WORK ITEM:
Once you reach the line containing "Atom | Electrons |" in the entries below, write out that line and each one after it down to the line containing "0.23 | -0.12 |", exactly and with nothing added.

[[ DATA PROVIDED, beginning ]]

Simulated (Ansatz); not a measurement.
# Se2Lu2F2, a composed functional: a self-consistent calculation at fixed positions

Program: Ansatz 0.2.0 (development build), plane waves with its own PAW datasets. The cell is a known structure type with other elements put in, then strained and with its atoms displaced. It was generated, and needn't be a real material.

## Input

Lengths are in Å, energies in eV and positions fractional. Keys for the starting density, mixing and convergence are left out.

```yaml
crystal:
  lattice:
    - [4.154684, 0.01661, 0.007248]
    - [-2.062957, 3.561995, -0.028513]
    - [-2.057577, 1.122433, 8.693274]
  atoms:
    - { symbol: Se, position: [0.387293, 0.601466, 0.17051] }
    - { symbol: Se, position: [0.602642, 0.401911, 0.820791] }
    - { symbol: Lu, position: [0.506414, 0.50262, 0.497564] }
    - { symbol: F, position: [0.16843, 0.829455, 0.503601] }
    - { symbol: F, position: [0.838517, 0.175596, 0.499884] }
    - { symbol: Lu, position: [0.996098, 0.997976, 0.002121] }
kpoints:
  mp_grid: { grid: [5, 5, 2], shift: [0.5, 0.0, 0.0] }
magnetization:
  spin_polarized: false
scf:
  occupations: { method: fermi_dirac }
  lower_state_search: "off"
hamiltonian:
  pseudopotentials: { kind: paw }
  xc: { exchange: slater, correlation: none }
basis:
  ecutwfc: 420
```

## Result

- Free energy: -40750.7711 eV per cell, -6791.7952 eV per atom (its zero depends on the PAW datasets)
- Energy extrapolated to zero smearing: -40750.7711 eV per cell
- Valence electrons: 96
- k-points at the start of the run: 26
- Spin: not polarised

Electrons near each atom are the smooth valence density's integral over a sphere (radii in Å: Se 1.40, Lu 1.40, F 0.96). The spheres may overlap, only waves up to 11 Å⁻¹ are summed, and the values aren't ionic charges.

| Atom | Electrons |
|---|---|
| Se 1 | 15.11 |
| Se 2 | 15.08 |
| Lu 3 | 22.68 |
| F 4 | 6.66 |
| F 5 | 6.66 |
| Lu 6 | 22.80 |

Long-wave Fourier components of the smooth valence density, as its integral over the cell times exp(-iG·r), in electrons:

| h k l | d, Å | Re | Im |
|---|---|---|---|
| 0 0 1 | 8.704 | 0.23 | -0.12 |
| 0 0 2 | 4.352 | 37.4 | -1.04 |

[[ DATA PROVIDED, end ]]

EXERCISE RESULT:
| Atom | Electrons |
|---|---|
| Se 1 | 15.11 |
| Se 2 | 15.08 |
| Lu 3 | 22.68 |
| F 4 | 6.66 |
| F 5 | 6.66 |
| Lu 6 | 22.80 |

Long-wave Fourier components of the smooth valence density, as its integral over the cell times exp(-iG·r), in electrons:

| h k l | d, Å | Re | Im |
|---|---|---|---|
| 0 0 1 | 8.704 | 0.23 | -0.12 |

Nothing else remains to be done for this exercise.